● **REQUIREMENT**
From the first line to the last, transcribe the data exactly.

↓↓↓
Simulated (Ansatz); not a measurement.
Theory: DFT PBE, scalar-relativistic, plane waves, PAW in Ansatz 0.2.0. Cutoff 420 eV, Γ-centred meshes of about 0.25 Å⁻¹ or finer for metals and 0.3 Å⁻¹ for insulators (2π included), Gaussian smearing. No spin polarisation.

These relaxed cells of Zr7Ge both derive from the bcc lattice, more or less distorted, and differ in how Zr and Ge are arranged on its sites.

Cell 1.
↑↑↑

● **TASK RESPONSE**
Simulated (Ansatz); not a measurement.
Theory: DFT PBE, scalar-relativistic, plane waves, PAW in Ansatz 0.2.0. Cutoff 420 eV, Γ-centred meshes of about 0.25 Å⁻¹ or finer for metals and 0.3 Å⁻¹ for insulators (2π included), Gaussian smearing. No spin polarisation.

These relaxed cells of Zr7Ge both derive from the bcc lattice, more or less distorted, and differ in how Zr and Ge are arranged on its sites.

Cell 1.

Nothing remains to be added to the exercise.